# [Records shown]
╭──

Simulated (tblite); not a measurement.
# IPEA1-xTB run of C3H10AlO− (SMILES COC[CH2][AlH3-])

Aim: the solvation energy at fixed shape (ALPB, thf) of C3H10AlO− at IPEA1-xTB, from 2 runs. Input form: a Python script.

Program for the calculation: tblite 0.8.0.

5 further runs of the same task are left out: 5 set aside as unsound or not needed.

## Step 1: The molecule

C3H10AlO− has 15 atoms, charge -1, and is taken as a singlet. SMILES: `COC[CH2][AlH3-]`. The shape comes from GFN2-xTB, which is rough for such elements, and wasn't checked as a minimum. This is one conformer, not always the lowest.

╰──

Output the records again in full. Keep every character as written.

Simulated (tblite); not a measurement.
# IPEA1-xTB run of C3H10AlO− (SMILES COC[CH2][AlH3-])

Aim: the solvation energy at fixed shape (ALPB, thf) of C3H10AlO− at IPEA1-xTB, from 2 runs. Input form: a Python script.

Program for the calculation: tblite 0.8.0.

5 further runs of the same task are left out: 5 set aside as unsound or not needed.

## Step 1: The molecule

C3H10AlO− has 15 atoms, charge -1, and is taken as a singlet. SMILES: `COC[CH2][AlH3-]`. The shape comes from GFN2-xTB, which is rough for such elements, and wasn't checked as a minimum. This is one conformer, not always the lowest.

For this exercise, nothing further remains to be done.